**** SUPPLIED MATERIAL

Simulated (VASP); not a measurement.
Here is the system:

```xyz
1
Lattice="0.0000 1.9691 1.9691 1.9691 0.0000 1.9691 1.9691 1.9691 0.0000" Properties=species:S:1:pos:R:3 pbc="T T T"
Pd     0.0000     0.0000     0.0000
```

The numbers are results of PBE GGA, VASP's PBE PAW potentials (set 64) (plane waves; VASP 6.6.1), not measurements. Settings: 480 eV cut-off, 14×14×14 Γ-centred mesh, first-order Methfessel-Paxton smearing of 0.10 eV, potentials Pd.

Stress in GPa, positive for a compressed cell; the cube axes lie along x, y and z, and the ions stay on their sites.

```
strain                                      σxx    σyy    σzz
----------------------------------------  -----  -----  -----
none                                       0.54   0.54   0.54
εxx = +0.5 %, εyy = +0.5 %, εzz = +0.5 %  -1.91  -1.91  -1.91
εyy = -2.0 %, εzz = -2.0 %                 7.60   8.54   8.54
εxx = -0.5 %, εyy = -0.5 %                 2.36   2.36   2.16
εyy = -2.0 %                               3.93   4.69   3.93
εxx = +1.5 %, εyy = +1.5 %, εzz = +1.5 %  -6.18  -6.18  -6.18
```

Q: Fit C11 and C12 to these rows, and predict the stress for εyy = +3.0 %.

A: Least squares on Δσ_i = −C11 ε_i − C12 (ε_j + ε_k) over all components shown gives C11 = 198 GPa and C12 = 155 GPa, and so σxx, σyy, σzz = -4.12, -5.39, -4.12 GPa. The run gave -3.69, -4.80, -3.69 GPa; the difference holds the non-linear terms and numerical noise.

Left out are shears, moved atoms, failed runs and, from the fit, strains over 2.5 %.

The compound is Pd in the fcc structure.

********

The lines to extract from the data above begin with the line containing "Stress in GPa, positive" and end with the line containing "Q: Fit C11 and". Extract them exactly, including both.

- _RESPONSE AREA_:
Stress in GPa, positive for a compressed cell; the cube axes lie along x, y and z, and the ions stay on their sites.

```
strain                                      σxx    σyy    σzz
----------------------------------------  -----  -----  -----
none                                       0.54   0.54   0.54
εxx = +0.5 %, εyy = +0.5 %, εzz = +0.5 %  -1.91  -1.91  -1.91
εyy = -2.0 %, εzz = -2.0 %                 7.60   8.54   8.54
εxx = -0.5 %, εyy = -0.5 %                 2.36   2.36   2.16
εyy = -2.0 %                               3.93   4.69   3.93
εxx = +1.5 %, εyy = +1.5 %, εzz = +1.5 %  -6.18  -6.18  -6.18
```

Q: Fit C11 and C12 to these rows, and predict the stress for εyy = +3.0 %.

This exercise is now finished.